• _REQUIREMENT_
Only the lines below, from the one with "Input for Ansatz" through the one with "on one machine?", are to be written out, exactly.

================
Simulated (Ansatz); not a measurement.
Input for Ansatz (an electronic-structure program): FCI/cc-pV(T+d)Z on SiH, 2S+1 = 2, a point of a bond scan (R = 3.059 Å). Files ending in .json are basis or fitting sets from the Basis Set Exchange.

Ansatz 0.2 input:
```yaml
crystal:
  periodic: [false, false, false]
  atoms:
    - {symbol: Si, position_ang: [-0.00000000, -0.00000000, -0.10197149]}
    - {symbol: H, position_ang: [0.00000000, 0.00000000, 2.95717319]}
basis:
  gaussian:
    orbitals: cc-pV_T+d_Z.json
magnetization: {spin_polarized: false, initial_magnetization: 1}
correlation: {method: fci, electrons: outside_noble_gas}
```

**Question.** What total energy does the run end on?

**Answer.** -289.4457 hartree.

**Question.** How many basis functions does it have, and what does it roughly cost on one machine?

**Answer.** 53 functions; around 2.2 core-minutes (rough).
================

• _EXERCISE RESULT_
Input for Ansatz (an electronic-structure program): FCI/cc-pV(T+d)Z on SiH, 2S+1 = 2, a point of a bond scan (R = 3.059 Å). Files ending in .json are basis or fitting sets from the Basis Set Exchange.

Ansatz 0.2 input:
```yaml
crystal:
  periodic: [false, false, false]
  atoms:
    - {symbol: Si, position_ang: [-0.00000000, -0.00000000, -0.10197149]}
    - {symbol: H, position_ang: [0.00000000, 0.00000000, 2.95717319]}
basis:
  gaussian:
    orbitals: cc-pV_T+d_Z.json
magnetization: {spin_polarized: false, initial_magnetization: 1}
correlation: {method: fci, electrons: outside_noble_gas}
```

**Question.** What total energy does the run end on?

**Answer.** -289.4457 hartree.

**Question.** How many basis functions does it have, and what does it roughly cost on one machine?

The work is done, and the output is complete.